■ **REQUIREMENT**
In the entries below, the lines from the one with "Structures of equal" through the one with "Question: Order them" are to be copied exactly; both ends count.

=== Begin Enclosure ===

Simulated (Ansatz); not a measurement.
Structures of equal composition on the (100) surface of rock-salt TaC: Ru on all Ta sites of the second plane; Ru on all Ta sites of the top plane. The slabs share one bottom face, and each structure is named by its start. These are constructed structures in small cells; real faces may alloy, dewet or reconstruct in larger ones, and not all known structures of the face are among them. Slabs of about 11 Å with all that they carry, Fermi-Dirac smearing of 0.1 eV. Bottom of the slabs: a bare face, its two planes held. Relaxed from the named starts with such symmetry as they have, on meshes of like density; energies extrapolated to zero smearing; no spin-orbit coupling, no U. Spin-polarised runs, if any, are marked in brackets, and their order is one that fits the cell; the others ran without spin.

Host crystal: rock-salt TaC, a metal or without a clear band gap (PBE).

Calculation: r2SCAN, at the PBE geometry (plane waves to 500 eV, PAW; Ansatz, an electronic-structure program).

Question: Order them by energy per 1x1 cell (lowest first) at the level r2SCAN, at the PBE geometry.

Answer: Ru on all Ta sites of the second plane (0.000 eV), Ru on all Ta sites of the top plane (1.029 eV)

=== End Enclosure ===

■ **RESPONSE**
Structures of equal composition on the (100) surface of rock-salt TaC: Ru on all Ta sites of the second plane; Ru on all Ta sites of the top plane. The slabs share one bottom face, and each structure is named by its start. These are constructed structures in small cells; real faces may alloy, dewet or reconstruct in larger ones, and not all known structures of the face are among them. Slabs of about 11 Å with all that they carry, Fermi-Dirac smearing of 0.1 eV. Bottom of the slabs: a bare face, its two planes held. Relaxed from the named starts with such symmetry as they have, on meshes of like density; energies extrapolated to zero smearing; no spin-orbit coupling, no U. Spin-polarised runs, if any, are marked in brackets, and their order is one that fits the cell; the others ran without spin.

Host crystal: rock-salt TaC, a metal or without a clear band gap (PBE).

Calculation: r2SCAN, at the PBE geometry (plane waves to 500 eV, PAW; Ansatz, an electronic-structure program).

Question: Order them by energy per 1x1 cell (lowest first) at the level r2SCAN, at the PBE geometry.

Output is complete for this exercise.